--- Dataset entries ---
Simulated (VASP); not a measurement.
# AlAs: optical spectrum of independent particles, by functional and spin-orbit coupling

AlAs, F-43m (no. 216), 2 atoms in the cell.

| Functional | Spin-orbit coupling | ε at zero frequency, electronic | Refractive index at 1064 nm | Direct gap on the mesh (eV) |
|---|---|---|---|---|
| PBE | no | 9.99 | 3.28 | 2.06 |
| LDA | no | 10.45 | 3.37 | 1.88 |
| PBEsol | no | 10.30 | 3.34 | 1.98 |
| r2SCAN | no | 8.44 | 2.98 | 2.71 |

--- Action item ---
Nothing in the data may be omitted; transcribe it exactly.

--- Response area ---
Simulated (VASP); not a measurement.
# AlAs: optical spectrum of independent particles, by functional and spin-orbit coupling

AlAs, F-43m (no. 216), 2 atoms in the cell.

| Functional | Spin-orbit coupling | ε at zero frequency, electronic | Refractive index at 1064 nm | Direct gap on the mesh (eV) |
|---|---|---|---|---|
| PBE | no | 9.99 | 3.28 | 2.06 |
| LDA | no | 10.45 | 3.37 | 1.88 |
| PBEsol | no | 10.30 | 3.34 | 1.98 |
| r2SCAN | no | 8.44 | 2.98 | 2.71 |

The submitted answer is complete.